ACTIVITY:
Your answer must be an exact copy of every record below.

═══
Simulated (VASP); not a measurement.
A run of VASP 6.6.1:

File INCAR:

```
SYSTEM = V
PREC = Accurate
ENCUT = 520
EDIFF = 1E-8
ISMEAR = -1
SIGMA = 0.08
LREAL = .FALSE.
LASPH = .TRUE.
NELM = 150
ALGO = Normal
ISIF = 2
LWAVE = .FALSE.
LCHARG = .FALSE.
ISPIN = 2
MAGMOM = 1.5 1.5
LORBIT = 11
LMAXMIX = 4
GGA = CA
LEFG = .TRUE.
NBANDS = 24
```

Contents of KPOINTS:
═══

SOLUTION:
Simulated (VASP); not a measurement.
A run of VASP 6.6.1:

File INCAR:

```
SYSTEM = V
PREC = Accurate
ENCUT = 520
EDIFF = 1E-8
ISMEAR = -1
SIGMA = 0.08
LREAL = .FALSE.
LASPH = .TRUE.
NELM = 150
ALGO = Normal
ISIF = 2
LWAVE = .FALSE.
LCHARG = .FALSE.
ISPIN = 2
MAGMOM = 1.5 1.5
LORBIT = 11
LMAXMIX = 4
GGA = CA
LEFG = .TRUE.
NBANDS = 24
```

Contents of KPOINTS:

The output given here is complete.